▶ [Assignment]: Word for word, restate all of the data shown below.

▶ [Extracted information]:
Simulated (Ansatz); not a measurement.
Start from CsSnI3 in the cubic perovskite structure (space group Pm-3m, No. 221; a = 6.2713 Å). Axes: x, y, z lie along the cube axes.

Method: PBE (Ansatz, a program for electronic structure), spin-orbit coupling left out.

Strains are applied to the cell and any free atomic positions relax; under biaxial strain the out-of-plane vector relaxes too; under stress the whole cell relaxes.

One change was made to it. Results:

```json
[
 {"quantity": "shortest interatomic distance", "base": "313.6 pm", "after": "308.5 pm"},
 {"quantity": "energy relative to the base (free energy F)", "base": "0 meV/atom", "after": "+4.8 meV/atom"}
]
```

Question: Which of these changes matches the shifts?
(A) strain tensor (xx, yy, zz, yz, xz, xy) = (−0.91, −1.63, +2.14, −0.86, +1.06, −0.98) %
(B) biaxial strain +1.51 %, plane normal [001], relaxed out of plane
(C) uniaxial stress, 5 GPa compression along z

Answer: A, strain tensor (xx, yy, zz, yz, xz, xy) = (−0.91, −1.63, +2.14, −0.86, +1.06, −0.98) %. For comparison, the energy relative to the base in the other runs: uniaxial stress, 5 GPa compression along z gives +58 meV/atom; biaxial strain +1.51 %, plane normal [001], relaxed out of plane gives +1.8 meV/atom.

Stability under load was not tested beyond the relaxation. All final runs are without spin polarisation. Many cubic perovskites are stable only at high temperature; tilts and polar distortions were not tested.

▶ [Response area]:
Simulated (Ansatz); not a measurement.
Start from CsSnI3 in the cubic perovskite structure (space group Pm-3m, No. 221; a = 6.2713 Å). Axes: x, y, z lie along the cube axes.

Method: PBE (Ansatz, a program for electronic structure), spin-orbit coupling left out.

Strains are applied to the cell and any free atomic positions relax; under biaxial strain the out-of-plane vector relaxes too; under stress the whole cell relaxes.

One change was made to it. Results:

```json
[
 {"quantity": "shortest interatomic distance", "base": "313.6 pm", "after": "308.5 pm"},
 {"quantity": "energy relative to the base (free energy F)", "base": "0 meV/atom", "after": "+4.8 meV/atom"}
]
```

Question: Which of these changes matches the shifts?
(A) strain tensor (xx, yy, zz, yz, xz, xy) = (−0.91, −1.63, +2.14, −0.86, +1.06, −0.98) %
(B) biaxial strain +1.51 %, plane normal [001], relaxed out of plane
(C) uniaxial stress, 5 GPa compression along z

Answer: A, strain tensor (xx, yy, zz, yz, xz, xy) = (−0.91, −1.63, +2.14, −0.86, +1.06, −0.98) %. For comparison, the energy relative to the base in the other runs: uniaxial stress, 5 GPa compression along z gives +58 meV/atom; biaxial strain +1.51 %, plane normal [001], relaxed out of plane gives +1.8 meV/atom.

Stability under load was not tested beyond the relaxation. All final runs are without spin polarisation. Many cubic perovskites are stable only at high temperature; tilts and polar distortions were not tested.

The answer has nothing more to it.